═══
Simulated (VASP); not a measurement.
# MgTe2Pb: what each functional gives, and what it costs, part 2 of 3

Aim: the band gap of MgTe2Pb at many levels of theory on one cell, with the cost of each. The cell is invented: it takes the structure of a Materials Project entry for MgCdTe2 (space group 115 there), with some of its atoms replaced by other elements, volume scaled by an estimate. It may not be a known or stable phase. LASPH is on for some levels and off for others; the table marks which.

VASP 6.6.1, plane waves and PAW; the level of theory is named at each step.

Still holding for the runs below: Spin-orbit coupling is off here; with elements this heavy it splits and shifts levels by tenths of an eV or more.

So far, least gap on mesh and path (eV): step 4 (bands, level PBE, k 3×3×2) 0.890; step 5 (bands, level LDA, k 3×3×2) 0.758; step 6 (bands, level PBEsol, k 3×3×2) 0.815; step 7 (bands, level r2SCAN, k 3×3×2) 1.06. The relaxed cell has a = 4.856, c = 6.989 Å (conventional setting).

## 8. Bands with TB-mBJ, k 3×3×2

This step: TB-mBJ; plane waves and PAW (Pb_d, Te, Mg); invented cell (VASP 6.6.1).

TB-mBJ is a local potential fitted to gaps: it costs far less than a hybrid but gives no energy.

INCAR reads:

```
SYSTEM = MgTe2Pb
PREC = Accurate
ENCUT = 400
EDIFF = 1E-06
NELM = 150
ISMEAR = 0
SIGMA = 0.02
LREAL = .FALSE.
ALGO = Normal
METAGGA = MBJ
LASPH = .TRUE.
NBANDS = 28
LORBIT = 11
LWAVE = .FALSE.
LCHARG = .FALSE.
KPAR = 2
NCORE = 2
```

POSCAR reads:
═══

Brief: Retype the data. Every line must match the original exactly.

Exercise response:
Simulated (VASP); not a measurement.
# MgTe2Pb: what each functional gives, and what it costs, part 2 of 3

Aim: the band gap of MgTe2Pb at many levels of theory on one cell, with the cost of each. The cell is invented: it takes the structure of a Materials Project entry for MgCdTe2 (space group 115 there), with some of its atoms replaced by other elements, volume scaled by an estimate. It may not be a known or stable phase. LASPH is on for some levels and off for others; the table marks which.

VASP 6.6.1, plane waves and PAW; the level of theory is named at each step.

Still holding for the runs below: Spin-orbit coupling is off here; with elements this heavy it splits and shifts levels by tenths of an eV or more.

So far, least gap on mesh and path (eV): step 4 (bands, level PBE, k 3×3×2) 0.890; step 5 (bands, level LDA, k 3×3×2) 0.758; step 6 (bands, level PBEsol, k 3×3×2) 0.815; step 7 (bands, level r2SCAN, k 3×3×2) 1.06. The relaxed cell has a = 4.856, c = 6.989 Å (conventional setting).

## 8. Bands with TB-mBJ, k 3×3×2

This step: TB-mBJ; plane waves and PAW (Pb_d, Te, Mg); invented cell (VASP 6.6.1).

TB-mBJ is a local potential fitted to gaps: it costs far less than a hybrid but gives no energy.

INCAR reads:

```
SYSTEM = MgTe2Pb
PREC = Accurate
ENCUT = 400
EDIFF = 1E-06
NELM = 150
ISMEAR = 0
SIGMA = 0.02
LREAL = .FALSE.
ALGO = Normal
METAGGA = MBJ
LASPH = .TRUE.
NBANDS = 28
LORBIT = 11
LWAVE = .FALSE.
LCHARG = .FALSE.
KPAR = 2
NCORE = 2
```

POSCAR reads:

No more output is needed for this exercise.